### Data for analysis

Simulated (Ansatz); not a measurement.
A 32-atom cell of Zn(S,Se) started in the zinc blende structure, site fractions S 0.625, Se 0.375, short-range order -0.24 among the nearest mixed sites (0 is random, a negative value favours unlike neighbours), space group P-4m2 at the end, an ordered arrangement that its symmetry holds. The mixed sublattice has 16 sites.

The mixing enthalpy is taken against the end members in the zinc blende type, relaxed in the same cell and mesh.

######

- **Required action**
Print the listing once more, exactly as it stands above.

- **Result**
Simulated (Ansatz); not a measurement.
A 32-atom cell of Zn(S,Se) started in the zinc blende structure, site fractions S 0.625, Se 0.375, short-range order -0.24 among the nearest mixed sites (0 is random, a negative value favours unlike neighbours), space group P-4m2 at the end, an ordered arrangement that its symmetry holds. The mixed sublattice has 16 sites.

The mixing enthalpy is taken against the end members in the zinc blende type, relaxed in the same cell and mesh.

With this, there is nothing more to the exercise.